§ **ENTRIES PROVIDED**
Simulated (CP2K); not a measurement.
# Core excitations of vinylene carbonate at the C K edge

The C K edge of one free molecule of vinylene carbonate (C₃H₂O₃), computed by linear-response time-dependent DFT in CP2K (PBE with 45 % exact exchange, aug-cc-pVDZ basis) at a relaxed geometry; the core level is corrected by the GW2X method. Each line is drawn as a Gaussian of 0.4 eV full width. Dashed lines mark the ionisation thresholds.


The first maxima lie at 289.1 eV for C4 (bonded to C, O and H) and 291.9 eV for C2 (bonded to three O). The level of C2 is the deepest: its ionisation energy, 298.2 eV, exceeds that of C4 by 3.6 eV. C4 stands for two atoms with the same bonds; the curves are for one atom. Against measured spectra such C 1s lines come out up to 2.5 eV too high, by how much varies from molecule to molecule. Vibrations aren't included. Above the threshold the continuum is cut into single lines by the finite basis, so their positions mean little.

§ **REQUIRED ACTION**
Exact copies of the lines from the start of the data up to the line holding "The C K edge of", both included, are all that is needed.

§ **TASK ANSWER**
Simulated (CP2K); not a measurement.
# Core excitations of vinylene carbonate at the C K edge

The C K edge of one free molecule of vinylene carbonate (C₃H₂O₃), computed by linear-response time-dependent DFT in CP2K (PBE with 45 % exact exchange, aug-cc-pVDZ basis) at a relaxed geometry; the core level is corrected by the GW2X method. Each line is drawn as a Gaussian of 0.4 eV full width. Dashed lines mark the ionisation thresholds.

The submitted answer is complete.